Excerpted records –
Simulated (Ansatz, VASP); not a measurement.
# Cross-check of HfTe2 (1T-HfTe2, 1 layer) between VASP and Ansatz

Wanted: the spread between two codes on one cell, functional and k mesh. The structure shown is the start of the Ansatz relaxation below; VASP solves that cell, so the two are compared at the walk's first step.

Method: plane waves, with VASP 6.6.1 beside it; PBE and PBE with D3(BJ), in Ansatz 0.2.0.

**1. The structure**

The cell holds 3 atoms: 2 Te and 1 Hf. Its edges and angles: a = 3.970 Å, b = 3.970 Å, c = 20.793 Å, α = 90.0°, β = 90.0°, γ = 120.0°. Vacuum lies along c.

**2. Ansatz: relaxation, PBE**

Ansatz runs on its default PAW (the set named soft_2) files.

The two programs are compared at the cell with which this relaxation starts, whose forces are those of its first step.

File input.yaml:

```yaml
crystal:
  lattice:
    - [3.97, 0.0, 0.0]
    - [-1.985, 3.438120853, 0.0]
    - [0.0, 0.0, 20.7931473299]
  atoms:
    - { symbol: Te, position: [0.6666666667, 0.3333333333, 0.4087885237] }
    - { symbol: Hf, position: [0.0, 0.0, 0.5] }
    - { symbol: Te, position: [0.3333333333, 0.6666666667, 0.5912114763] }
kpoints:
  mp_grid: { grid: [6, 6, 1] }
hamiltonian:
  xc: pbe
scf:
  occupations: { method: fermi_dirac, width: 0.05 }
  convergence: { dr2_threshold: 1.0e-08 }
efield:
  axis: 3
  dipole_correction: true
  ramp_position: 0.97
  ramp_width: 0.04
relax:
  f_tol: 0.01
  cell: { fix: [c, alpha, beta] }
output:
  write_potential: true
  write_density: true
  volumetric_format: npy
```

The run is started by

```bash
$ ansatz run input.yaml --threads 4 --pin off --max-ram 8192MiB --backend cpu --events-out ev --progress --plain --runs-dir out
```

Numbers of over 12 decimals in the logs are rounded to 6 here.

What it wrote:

Task item –
Return the entries exactly through the "Method: plane waves, with" line.

Task output –
Simulated (Ansatz, VASP); not a measurement.
# Cross-check of HfTe2 (1T-HfTe2, 1 layer) between VASP and Ansatz

Wanted: the spread between two codes on one cell, functional and k mesh. The structure shown is the start of the Ansatz relaxation below; VASP solves that cell, so the two are compared at the walk's first step.

Method: plane waves, with VASP 6.6.1 beside it; PBE and PBE with D3(BJ), in Ansatz 0.2.0.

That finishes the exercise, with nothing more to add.